**WORK ITEM**: Every entry here needs to be repeated exactly.

**STUDY MATERIAL**:
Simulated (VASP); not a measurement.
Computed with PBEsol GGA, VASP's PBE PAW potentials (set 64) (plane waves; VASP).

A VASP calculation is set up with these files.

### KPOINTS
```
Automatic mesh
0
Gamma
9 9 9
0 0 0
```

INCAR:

**EXERCISE OUTPUT**:
Simulated (VASP); not a measurement.
Computed with PBEsol GGA, VASP's PBE PAW potentials (set 64) (plane waves; VASP).

A VASP calculation is set up with these files.

### KPOINTS
```
Automatic mesh
0
Gamma
9 9 9
0 0 0
```

INCAR:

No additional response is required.